-=-=-
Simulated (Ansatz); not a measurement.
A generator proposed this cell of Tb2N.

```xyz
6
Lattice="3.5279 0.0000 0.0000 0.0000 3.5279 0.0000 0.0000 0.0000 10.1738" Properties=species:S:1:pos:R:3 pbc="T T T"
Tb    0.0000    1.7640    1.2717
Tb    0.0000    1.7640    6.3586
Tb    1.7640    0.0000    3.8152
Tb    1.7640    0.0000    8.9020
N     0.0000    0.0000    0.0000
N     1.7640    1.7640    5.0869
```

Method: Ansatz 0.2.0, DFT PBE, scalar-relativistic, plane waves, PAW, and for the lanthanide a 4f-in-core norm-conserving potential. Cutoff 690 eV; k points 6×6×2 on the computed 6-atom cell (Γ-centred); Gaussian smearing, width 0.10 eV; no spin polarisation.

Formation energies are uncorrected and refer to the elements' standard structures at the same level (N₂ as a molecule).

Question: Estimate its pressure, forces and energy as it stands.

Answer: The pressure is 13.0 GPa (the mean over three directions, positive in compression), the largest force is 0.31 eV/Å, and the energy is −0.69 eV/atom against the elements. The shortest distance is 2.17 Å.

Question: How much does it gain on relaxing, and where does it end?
-=-=-

§ Work task
From the records above, extract every line exactly as it stands.

§ Answer section
Simulated (Ansatz); not a measurement.
A generator proposed this cell of Tb2N.

```xyz
6
Lattice="3.5279 0.0000 0.0000 0.0000 3.5279 0.0000 0.0000 0.0000 10.1738" Properties=species:S:1:pos:R:3 pbc="T T T"
Tb    0.0000    1.7640    1.2717
Tb    0.0000    1.7640    6.3586
Tb    1.7640    0.0000    3.8152
Tb    1.7640    0.0000    8.9020
N     0.0000    0.0000    0.0000
N     1.7640    1.7640    5.0869
```

Method: Ansatz 0.2.0, DFT PBE, scalar-relativistic, plane waves, PAW, and for the lanthanide a 4f-in-core norm-conserving potential. Cutoff 690 eV; k points 6×6×2 on the computed 6-atom cell (Γ-centred); Gaussian smearing, width 0.10 eV; no spin polarisation.

Formation energies are uncorrected and refer to the elements' standard structures at the same level (N₂ as a molecule).

Question: Estimate its pressure, forces and energy as it stands.

Answer: The pressure is 13.0 GPa (the mean over three directions, positive in compression), the largest force is 0.31 eV/Å, and the energy is −0.69 eV/atom against the elements. The shortest distance is 2.17 Å.

Question: How much does it gain on relaxing, and where does it end?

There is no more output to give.